__WORK INSTRUCTION__
Write out the following records exactly, each one in full.

__THE DATA__
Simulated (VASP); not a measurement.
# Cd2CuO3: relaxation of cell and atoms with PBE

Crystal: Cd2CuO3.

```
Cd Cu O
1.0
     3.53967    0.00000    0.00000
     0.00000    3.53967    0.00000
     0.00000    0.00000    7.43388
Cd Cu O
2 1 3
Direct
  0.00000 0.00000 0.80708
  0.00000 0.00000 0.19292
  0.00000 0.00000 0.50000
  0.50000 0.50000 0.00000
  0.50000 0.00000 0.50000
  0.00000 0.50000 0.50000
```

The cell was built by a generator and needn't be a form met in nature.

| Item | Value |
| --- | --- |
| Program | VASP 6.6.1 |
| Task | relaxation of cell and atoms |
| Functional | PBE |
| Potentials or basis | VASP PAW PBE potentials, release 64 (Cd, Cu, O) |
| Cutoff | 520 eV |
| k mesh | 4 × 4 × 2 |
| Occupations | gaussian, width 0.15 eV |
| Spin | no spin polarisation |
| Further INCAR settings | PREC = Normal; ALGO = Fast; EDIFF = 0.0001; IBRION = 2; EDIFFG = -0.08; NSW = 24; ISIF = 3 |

__RESPONSE AREA__
Simulated (VASP); not a measurement.
# Cd2CuO3: relaxation of cell and atoms with PBE

Crystal: Cd2CuO3.

```
Cd Cu O
1.0
     3.53967    0.00000    0.00000
     0.00000    3.53967    0.00000
     0.00000    0.00000    7.43388
Cd Cu O
2 1 3
Direct
  0.00000 0.00000 0.80708
  0.00000 0.00000 0.19292
  0.00000 0.00000 0.50000
  0.50000 0.50000 0.00000
  0.50000 0.00000 0.50000
  0.00000 0.50000 0.50000
```

The cell was built by a generator and needn't be a form met in nature.

| Item | Value |
| --- | --- |
| Program | VASP 6.6.1 |
| Task | relaxation of cell and atoms |
| Functional | PBE |
| Potentials or basis | VASP PAW PBE potentials, release 64 (Cd, Cu, O) |
| Cutoff | 520 eV |
| k mesh | 4 × 4 × 2 |
| Occupations | gaussian, width 0.15 eV |
| Spin | no spin polarisation |
| Further INCAR settings | PREC = Normal; ALGO = Fast; EDIFF = 0.0001; IBRION = 2; EDIFFG = -0.08; NSW = 24; ISIF = 3 |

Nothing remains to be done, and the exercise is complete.